Information provided:
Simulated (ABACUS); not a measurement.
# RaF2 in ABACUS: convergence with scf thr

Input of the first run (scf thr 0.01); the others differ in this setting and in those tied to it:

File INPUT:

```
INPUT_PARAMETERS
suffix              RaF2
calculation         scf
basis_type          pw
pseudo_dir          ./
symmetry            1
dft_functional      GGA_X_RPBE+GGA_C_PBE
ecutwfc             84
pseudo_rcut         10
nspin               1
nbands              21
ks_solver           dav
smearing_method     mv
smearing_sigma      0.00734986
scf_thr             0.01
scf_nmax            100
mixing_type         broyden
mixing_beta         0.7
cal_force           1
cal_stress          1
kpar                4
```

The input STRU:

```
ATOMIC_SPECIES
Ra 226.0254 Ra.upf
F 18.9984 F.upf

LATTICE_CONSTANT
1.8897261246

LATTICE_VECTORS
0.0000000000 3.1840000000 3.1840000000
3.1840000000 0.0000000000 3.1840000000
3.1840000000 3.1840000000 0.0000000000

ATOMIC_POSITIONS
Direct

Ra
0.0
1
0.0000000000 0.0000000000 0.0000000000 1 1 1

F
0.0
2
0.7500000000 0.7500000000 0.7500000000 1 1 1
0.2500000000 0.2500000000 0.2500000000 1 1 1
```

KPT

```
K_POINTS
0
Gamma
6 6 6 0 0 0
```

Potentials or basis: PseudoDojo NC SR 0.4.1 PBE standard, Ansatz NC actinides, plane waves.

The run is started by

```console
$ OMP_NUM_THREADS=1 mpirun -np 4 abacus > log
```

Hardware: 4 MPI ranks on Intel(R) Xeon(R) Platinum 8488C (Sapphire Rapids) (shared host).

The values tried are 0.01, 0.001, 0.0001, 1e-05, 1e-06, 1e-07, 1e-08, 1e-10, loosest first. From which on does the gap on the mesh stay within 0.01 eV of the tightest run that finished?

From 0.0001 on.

Required action: Write out the lines of the entries, word for word, from the first through the one containing "The values tried", and stop at that line.

Written response:
Simulated (ABACUS); not a measurement.
# RaF2 in ABACUS: convergence with scf thr

Input of the first run (scf thr 0.01); the others differ in this setting and in those tied to it:

File INPUT:

```
INPUT_PARAMETERS
suffix              RaF2
calculation         scf
basis_type          pw
pseudo_dir          ./
symmetry            1
dft_functional      GGA_X_RPBE+GGA_C_PBE
ecutwfc             84
pseudo_rcut         10
nspin               1
nbands              21
ks_solver           dav
smearing_method     mv
smearing_sigma      0.00734986
scf_thr             0.01
scf_nmax            100
mixing_type         broyden
mixing_beta         0.7
cal_force           1
cal_stress          1
kpar                4
```

The input STRU:

```
ATOMIC_SPECIES
Ra 226.0254 Ra.upf
F 18.9984 F.upf

LATTICE_CONSTANT
1.8897261246

LATTICE_VECTORS
0.0000000000 3.1840000000 3.1840000000
3.1840000000 0.0000000000 3.1840000000
3.1840000000 3.1840000000 0.0000000000

ATOMIC_POSITIONS
Direct

Ra
0.0
1
0.0000000000 0.0000000000 0.0000000000 1 1 1

F
0.0
2
0.7500000000 0.7500000000 0.7500000000 1 1 1
0.2500000000 0.2500000000 0.2500000000 1 1 1
```

KPT

```
K_POINTS
0
Gamma
6 6 6 0 0 0
```

Potentials or basis: PseudoDojo NC SR 0.4.1 PBE standard, Ansatz NC actinides, plane waves.

The run is started by

```console
$ OMP_NUM_THREADS=1 mpirun -np 4 abacus > log
```

Hardware: 4 MPI ranks on Intel(R) Xeon(R) Platinum 8488C (Sapphire Rapids) (shared host).

The values tried are 0.01, 0.001, 0.0001, 1e-05, 1e-06, 1e-07, 1e-08, 1e-10, loosest first. From which on does the gap on the mesh stay within 0.01 eV of the tightest run that finished?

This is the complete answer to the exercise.